═══ Data for analysis ═══

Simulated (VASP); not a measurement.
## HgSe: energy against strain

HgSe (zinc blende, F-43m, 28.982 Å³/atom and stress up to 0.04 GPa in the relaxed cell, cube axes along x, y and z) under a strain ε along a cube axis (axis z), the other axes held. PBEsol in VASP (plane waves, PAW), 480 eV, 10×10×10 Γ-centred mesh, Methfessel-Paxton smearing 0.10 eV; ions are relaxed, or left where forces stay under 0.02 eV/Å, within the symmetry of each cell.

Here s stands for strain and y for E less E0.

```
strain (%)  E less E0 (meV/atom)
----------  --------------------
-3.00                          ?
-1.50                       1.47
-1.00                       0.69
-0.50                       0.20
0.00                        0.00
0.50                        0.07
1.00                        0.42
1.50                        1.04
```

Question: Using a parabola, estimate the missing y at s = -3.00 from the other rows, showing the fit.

═══

• [Brief]: Only an exact copy of the entries above will do.

• [Written solution]:
Simulated (VASP); not a measurement.
## HgSe: energy against strain

HgSe (zinc blende, F-43m, 28.982 Å³/atom and stress up to 0.04 GPa in the relaxed cell, cube axes along x, y and z) under a strain ε along a cube axis (axis z), the other axes held. PBEsol in VASP (plane waves, PAW), 480 eV, 10×10×10 Γ-centred mesh, Methfessel-Paxton smearing 0.10 eV; ions are relaxed, or left where forces stay under 0.02 eV/Å, within the symmetry of each cell.

Here s stands for strain and y for E less E0.

```
strain (%)  E less E0 (meV/atom)
----------  --------------------
-3.00                          ?
-1.50                       1.47
-1.00                       0.69
-0.50                       0.20
0.00                        0.00
0.50                        0.07
1.00                        0.42
1.50                        1.04
```

Question: Using a parabola, estimate the missing y at s = -3.00 from the other rows, showing the fit.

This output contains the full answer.